### ASSIGNMENT
Could you restate word for word every line of the records below, from the first one to the one holding "does it give?"?

### DATA SHOWN
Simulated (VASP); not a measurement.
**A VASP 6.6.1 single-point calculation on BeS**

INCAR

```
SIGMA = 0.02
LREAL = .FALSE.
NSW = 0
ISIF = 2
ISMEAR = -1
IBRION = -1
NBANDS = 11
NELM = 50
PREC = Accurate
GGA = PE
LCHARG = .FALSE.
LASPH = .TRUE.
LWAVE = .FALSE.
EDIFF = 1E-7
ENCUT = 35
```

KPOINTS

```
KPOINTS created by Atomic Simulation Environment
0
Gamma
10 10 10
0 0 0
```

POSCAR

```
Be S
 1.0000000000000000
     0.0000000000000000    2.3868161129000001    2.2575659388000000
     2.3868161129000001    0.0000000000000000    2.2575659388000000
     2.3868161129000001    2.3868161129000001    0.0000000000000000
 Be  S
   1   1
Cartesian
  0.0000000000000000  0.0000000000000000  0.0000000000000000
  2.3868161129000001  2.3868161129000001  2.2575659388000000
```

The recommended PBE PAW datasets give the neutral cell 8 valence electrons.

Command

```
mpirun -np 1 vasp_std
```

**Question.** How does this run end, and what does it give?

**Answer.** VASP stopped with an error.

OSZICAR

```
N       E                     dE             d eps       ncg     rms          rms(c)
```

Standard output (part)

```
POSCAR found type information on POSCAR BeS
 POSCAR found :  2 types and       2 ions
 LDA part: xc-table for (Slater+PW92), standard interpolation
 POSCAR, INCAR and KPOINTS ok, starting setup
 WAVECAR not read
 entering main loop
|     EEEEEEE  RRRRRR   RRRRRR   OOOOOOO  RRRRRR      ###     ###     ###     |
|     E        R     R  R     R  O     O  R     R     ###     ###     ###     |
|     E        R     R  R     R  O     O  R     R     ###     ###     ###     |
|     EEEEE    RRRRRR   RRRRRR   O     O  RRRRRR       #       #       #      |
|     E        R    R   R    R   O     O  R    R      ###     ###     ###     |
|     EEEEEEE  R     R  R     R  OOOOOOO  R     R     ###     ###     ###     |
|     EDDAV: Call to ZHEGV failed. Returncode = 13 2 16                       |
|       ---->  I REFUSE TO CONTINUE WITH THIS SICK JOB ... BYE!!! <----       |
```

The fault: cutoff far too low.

### EXERCISE RESULT
Simulated (VASP); not a measurement.
**A VASP 6.6.1 single-point calculation on BeS**

INCAR

```
SIGMA = 0.02
LREAL = .FALSE.
NSW = 0
ISIF = 2
ISMEAR = -1
IBRION = -1
NBANDS = 11
NELM = 50
PREC = Accurate
GGA = PE
LCHARG = .FALSE.
LASPH = .TRUE.
LWAVE = .FALSE.
EDIFF = 1E-7
ENCUT = 35
```

KPOINTS

```
KPOINTS created by Atomic Simulation Environment
0
Gamma
10 10 10
0 0 0
```

POSCAR

```
Be S
 1.0000000000000000
     0.0000000000000000    2.3868161129000001    2.2575659388000000
     2.3868161129000001    0.0000000000000000    2.2575659388000000
     2.3868161129000001    2.3868161129000001    0.0000000000000000
 Be  S
   1   1
Cartesian
  0.0000000000000000  0.0000000000000000  0.0000000000000000
  2.3868161129000001  2.3868161129000001  2.2575659388000000
```

The recommended PBE PAW datasets give the neutral cell 8 valence electrons.

Command

```
mpirun -np 1 vasp_std
```

**Question.** How does this run end, and what does it give?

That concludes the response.